*Assigned task*
The reply to the records below should contain exactly the lines from the line with "The charge state of the cell is 0." through the line with "do around it?", and nothing besides.

** Opening Source data block **

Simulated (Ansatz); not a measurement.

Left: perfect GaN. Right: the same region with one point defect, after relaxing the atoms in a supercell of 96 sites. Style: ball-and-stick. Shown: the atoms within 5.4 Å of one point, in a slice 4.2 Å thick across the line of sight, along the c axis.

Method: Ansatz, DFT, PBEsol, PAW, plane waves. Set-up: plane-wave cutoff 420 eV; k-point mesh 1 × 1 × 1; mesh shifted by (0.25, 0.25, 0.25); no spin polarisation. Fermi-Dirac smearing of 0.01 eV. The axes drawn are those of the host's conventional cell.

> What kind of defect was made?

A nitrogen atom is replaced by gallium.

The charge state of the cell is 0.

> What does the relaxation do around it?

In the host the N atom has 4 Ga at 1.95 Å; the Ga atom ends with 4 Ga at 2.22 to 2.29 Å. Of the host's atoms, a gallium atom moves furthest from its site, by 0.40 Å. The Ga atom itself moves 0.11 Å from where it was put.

** Closing Source data block **

*Response*
The charge state of the cell is 0.

> What does the relaxation do around it?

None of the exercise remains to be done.